**EXERCISE**
Starting at the top of the entries below, set down each line exactly as written, and stop after the line containing "### Step 1. The system as given".

**RECORDS PROVIDED**
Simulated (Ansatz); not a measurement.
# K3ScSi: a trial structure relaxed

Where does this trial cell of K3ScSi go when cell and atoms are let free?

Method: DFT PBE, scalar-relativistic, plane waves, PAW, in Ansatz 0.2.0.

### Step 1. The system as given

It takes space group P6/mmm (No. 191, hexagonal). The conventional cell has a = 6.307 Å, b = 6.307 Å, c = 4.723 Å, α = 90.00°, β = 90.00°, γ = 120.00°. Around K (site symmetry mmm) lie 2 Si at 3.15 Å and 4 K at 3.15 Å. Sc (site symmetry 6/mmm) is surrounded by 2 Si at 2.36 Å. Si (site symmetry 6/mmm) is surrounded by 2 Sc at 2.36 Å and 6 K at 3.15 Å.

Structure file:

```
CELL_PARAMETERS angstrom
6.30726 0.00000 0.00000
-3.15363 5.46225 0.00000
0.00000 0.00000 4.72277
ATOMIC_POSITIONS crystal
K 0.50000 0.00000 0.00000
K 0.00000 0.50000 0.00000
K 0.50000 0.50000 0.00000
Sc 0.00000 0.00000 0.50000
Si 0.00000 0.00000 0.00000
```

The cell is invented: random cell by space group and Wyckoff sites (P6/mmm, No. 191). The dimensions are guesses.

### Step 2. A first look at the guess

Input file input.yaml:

**YOUR SOLUTION**
Simulated (Ansatz); not a measurement.
# K3ScSi: a trial structure relaxed

Where does this trial cell of K3ScSi go when cell and atoms are let free?

Method: DFT PBE, scalar-relativistic, plane waves, PAW, in Ansatz 0.2.0.

### Step 1. The system as given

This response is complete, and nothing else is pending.